####################

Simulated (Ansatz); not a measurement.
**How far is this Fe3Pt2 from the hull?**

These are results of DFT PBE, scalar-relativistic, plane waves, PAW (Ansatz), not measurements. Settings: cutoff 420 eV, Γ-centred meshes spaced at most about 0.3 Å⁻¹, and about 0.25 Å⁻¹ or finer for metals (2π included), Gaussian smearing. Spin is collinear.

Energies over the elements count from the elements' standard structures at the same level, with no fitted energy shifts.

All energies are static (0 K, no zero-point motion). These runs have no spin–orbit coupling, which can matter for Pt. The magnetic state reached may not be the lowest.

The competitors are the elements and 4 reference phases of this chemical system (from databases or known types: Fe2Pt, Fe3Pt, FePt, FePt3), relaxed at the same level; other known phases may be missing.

####################

> **ACTIVITY**
The response should contain each record above, retyped exactly.

> **EXPECTED ANSWER**
Simulated (Ansatz); not a measurement.
**How far is this Fe3Pt2 from the hull?**

These are results of DFT PBE, scalar-relativistic, plane waves, PAW (Ansatz), not measurements. Settings: cutoff 420 eV, Γ-centred meshes spaced at most about 0.3 Å⁻¹, and about 0.25 Å⁻¹ or finer for metals (2π included), Gaussian smearing. Spin is collinear.

Energies over the elements count from the elements' standard structures at the same level, with no fitted energy shifts.

All energies are static (0 K, no zero-point motion). These runs have no spin–orbit coupling, which can matter for Pt. The magnetic state reached may not be the lowest.

The competitors are the elements and 4 reference phases of this chemical system (from databases or known types: Fe2Pt, Fe3Pt, FePt, FePt3), relaxed at the same level; other known phases may be missing.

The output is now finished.